**ASSIGNED TASK**
Start at the line below containing "# The crystal structure of Tl₂Se" and stop at the line containing "Each Tl has". Repeat every line of that stretch exactly, and nothing outside it.

== Segment start ==
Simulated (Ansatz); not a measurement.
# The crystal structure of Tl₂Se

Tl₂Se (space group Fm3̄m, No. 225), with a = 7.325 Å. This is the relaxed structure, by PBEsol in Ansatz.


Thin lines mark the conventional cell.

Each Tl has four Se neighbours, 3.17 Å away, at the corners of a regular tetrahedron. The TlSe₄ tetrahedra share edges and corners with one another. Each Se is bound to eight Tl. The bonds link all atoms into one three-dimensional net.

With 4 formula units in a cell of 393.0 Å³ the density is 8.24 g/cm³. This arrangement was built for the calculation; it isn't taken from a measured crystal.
== Segment end ==

**EXPECTED ANSWER**
# The crystal structure of Tl₂Se

Tl₂Se (space group Fm3̄m, No. 225), with a = 7.325 Å. This is the relaxed structure, by PBEsol in Ansatz.


Thin lines mark the conventional cell.

Each Tl has four Se neighbours, 3.17 Å away, at the corners of a regular tetrahedron. The TlSe₄ tetrahedra share edges and corners with one another. Each Se is bound to eight Tl. The bonds link all atoms into one three-dimensional net.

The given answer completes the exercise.